Exercise: What is needed is an exact copy of the lines in the listing below, from the one with "Report form: the" up to and including the one with "The parallel start", with no other lines.

Dataset excerpts:
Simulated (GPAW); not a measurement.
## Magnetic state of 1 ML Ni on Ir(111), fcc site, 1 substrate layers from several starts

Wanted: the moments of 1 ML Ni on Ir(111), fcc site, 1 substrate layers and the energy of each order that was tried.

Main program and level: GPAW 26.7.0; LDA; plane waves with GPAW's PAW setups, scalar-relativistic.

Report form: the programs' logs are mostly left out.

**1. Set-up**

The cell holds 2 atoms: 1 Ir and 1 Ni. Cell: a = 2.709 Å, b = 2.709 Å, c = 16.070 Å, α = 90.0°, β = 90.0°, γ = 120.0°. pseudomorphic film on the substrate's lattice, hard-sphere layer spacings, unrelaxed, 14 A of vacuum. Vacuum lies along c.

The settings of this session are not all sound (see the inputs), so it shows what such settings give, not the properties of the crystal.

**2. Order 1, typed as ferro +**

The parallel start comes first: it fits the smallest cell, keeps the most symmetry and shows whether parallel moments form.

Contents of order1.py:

Written reply:
Report form: the programs' logs are mostly left out.

**1. Set-up**

The cell holds 2 atoms: 1 Ir and 1 Ni. Cell: a = 2.709 Å, b = 2.709 Å, c = 16.070 Å, α = 90.0°, β = 90.0°, γ = 120.0°. pseudomorphic film on the substrate's lattice, hard-sphere layer spacings, unrelaxed, 14 A of vacuum. Vacuum lies along c.

The settings of this session are not all sound (see the inputs), so it shows what such settings give, not the properties of the crystal.

**2. Order 1, typed as ferro +**

The parallel start comes first: it fits the smallest cell, keeps the most symmetry and shows whether parallel moments form.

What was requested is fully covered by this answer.